* [DATA FOR ANALYSIS]
====================

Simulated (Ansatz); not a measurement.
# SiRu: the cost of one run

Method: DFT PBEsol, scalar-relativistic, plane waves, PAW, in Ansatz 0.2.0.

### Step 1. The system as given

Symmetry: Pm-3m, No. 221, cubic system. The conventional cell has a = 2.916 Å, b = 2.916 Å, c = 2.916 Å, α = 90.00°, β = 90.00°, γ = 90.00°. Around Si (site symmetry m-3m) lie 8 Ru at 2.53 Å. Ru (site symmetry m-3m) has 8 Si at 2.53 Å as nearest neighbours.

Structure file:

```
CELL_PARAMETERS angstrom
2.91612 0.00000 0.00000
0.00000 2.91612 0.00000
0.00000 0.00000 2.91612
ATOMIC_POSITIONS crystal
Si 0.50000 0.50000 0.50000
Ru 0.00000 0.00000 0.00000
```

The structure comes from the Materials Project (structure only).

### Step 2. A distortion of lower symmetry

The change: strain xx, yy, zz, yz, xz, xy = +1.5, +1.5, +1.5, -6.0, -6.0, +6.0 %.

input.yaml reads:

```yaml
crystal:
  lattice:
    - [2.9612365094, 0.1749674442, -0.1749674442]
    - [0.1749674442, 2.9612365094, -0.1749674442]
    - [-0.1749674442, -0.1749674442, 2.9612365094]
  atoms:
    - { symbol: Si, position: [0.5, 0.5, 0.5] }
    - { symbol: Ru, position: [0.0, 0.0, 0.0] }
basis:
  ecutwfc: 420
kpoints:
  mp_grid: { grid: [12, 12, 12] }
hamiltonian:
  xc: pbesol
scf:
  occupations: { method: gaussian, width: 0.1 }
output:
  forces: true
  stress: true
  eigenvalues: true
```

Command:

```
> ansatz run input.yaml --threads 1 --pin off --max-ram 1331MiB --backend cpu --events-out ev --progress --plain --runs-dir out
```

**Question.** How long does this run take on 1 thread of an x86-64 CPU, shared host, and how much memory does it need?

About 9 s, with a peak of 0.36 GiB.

====================

* [REQUIREMENT] Output the lines above between the one holding "### Step 1. The system as given" and the one holding "does it need?", inclusive, with nothing before or after them.

* [EXPECTED ANSWER]
### Step 1. The system as given

Symmetry: Pm-3m, No. 221, cubic system. The conventional cell has a = 2.916 Å, b = 2.916 Å, c = 2.916 Å, α = 90.00°, β = 90.00°, γ = 90.00°. Around Si (site symmetry m-3m) lie 8 Ru at 2.53 Å. Ru (site symmetry m-3m) has 8 Si at 2.53 Å as nearest neighbours.

Structure file:

```
CELL_PARAMETERS angstrom
2.91612 0.00000 0.00000
0.00000 2.91612 0.00000
0.00000 0.00000 2.91612
ATOMIC_POSITIONS crystal
Si 0.50000 0.50000 0.50000
Ru 0.00000 0.00000 0.00000
```

The structure comes from the Materials Project (structure only).

### Step 2. A distortion of lower symmetry

The change: strain xx, yy, zz, yz, xz, xy = +1.5, +1.5, +1.5, -6.0, -6.0, +6.0 %.

input.yaml reads:

```yaml
crystal:
  lattice:
    - [2.9612365094, 0.1749674442, -0.1749674442]
    - [0.1749674442, 2.9612365094, -0.1749674442]
    - [-0.1749674442, -0.1749674442, 2.9612365094]
  atoms:
    - { symbol: Si, position: [0.5, 0.5, 0.5] }
    - { symbol: Ru, position: [0.0, 0.0, 0.0] }
basis:
  ecutwfc: 420
kpoints:
  mp_grid: { grid: [12, 12, 12] }
hamiltonian:
  xc: pbesol
scf:
  occupations: { method: gaussian, width: 0.1 }
output:
  forces: true
  stress: true
  eigenvalues: true
```

Command:

```
> ansatz run input.yaml --threads 1 --pin off --max-ram 1331MiB --backend cpu --events-out ev --progress --plain --runs-dir out
```

**Question.** How long does this run take on 1 thread of an x86-64 CPU, shared host, and how much memory does it need?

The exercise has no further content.